Please give back, word for word, each line from the start of the entries through the one in which "LAPW: all electrons, basis" is found.

- **DATA SHOWN**
━━━━━━━━
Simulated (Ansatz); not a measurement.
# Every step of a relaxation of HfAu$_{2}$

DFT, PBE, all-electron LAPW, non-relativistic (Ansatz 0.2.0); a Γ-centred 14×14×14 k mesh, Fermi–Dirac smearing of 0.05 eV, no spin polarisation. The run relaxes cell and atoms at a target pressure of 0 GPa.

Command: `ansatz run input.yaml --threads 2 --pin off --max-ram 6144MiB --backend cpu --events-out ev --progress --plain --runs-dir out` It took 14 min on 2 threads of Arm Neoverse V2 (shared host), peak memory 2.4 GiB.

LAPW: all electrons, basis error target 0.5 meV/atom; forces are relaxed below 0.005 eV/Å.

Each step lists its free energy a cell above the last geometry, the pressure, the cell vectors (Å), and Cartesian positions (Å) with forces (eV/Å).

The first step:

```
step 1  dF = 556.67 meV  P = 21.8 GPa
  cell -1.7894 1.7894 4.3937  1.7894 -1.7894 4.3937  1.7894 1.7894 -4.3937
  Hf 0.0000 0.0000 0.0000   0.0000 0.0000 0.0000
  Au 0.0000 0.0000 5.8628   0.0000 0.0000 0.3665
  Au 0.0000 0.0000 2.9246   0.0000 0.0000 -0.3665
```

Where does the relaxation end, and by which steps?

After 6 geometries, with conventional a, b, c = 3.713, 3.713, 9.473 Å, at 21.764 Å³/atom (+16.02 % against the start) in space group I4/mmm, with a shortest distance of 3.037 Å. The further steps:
━━━━━━━━

- **SOLUTION**
Simulated (Ansatz); not a measurement.
# Every step of a relaxation of HfAu$_{2}$

DFT, PBE, all-electron LAPW, non-relativistic (Ansatz 0.2.0); a Γ-centred 14×14×14 k mesh, Fermi–Dirac smearing of 0.05 eV, no spin polarisation. The run relaxes cell and atoms at a target pressure of 0 GPa.

Command: `ansatz run input.yaml --threads 2 --pin off --max-ram 6144MiB --backend cpu --events-out ev --progress --plain --runs-dir out` It took 14 min on 2 threads of Arm Neoverse V2 (shared host), peak memory 2.4 GiB.

LAPW: all electrons, basis error target 0.5 meV/atom; forces are relaxed below 0.005 eV/Å.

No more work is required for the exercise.